WORK REQUEST - Write out all the material verbatim, line by line.

════════════════
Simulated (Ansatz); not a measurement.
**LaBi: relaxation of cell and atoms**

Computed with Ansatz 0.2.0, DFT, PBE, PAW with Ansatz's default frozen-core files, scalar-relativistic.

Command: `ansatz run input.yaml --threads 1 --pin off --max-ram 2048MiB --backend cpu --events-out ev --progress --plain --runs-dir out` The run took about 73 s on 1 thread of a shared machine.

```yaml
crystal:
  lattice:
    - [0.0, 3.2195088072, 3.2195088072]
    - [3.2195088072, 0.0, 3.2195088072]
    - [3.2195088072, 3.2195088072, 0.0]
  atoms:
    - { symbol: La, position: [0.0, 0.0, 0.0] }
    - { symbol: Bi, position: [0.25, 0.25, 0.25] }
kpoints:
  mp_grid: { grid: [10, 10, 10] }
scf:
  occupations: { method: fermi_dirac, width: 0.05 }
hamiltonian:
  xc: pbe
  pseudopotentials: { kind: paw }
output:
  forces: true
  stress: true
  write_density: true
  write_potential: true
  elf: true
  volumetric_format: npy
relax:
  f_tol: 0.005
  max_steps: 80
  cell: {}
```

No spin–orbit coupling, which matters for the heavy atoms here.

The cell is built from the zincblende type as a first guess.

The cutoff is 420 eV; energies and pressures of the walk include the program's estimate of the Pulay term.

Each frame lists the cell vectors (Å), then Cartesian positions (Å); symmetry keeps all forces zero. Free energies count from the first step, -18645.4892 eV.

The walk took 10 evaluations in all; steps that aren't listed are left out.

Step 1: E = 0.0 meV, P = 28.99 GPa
════════════════

RESPONSE BOX -
Simulated (Ansatz); not a measurement.
**LaBi: relaxation of cell and atoms**

Computed with Ansatz 0.2.0, DFT, PBE, PAW with Ansatz's default frozen-core files, scalar-relativistic.

Command: `ansatz run input.yaml --threads 1 --pin off --max-ram 2048MiB --backend cpu --events-out ev --progress --plain --runs-dir out` The run took about 73 s on 1 thread of a shared machine.

```yaml
crystal:
  lattice:
    - [0.0, 3.2195088072, 3.2195088072]
    - [3.2195088072, 0.0, 3.2195088072]
    - [3.2195088072, 3.2195088072, 0.0]
  atoms:
    - { symbol: La, position: [0.0, 0.0, 0.0] }
    - { symbol: Bi, position: [0.25, 0.25, 0.25] }
kpoints:
  mp_grid: { grid: [10, 10, 10] }
scf:
  occupations: { method: fermi_dirac, width: 0.05 }
hamiltonian:
  xc: pbe
  pseudopotentials: { kind: paw }
output:
  forces: true
  stress: true
  write_density: true
  write_potential: true
  elf: true
  volumetric_format: npy
relax:
  f_tol: 0.005
  max_steps: 80
  cell: {}
```

No spin–orbit coupling, which matters for the heavy atoms here.

The cell is built from the zincblende type as a first guess.

The cutoff is 420 eV; energies and pressures of the walk include the program's estimate of the Pulay term.

Each frame lists the cell vectors (Å), then Cartesian positions (Å); symmetry keeps all forces zero. Free energies count from the first step, -18645.4892 eV.

The walk took 10 evaluations in all; steps that aren't listed are left out.

Step 1: E = 0.0 meV, P = 28.99 GPa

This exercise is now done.